Assigned task
The response must reproduce every record below without alteration.

*** Entries shown ***

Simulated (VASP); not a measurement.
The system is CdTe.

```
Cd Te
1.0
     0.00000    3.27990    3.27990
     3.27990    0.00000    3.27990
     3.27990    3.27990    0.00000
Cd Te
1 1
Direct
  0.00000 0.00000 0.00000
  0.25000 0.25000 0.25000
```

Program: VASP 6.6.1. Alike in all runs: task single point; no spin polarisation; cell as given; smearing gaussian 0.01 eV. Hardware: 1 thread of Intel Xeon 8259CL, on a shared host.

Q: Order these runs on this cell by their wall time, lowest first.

*** End of Entries shown ***

Answer area
Simulated (VASP); not a measurement.
The system is CdTe.

```
Cd Te
1.0
     0.00000    3.27990    3.27990
     3.27990    0.00000    3.27990
     3.27990    3.27990    0.00000
Cd Te
1 1
Direct
  0.00000 0.00000 0.00000
  0.25000 0.25000 0.25000
```

Program: VASP 6.6.1. Alike in all runs: task single point; no spin polarisation; cell as given; smearing gaussian 0.01 eV. Hardware: 1 thread of Intel Xeon 8259CL, on a shared host.

Q: Order these runs on this cell by their wall time, lowest first.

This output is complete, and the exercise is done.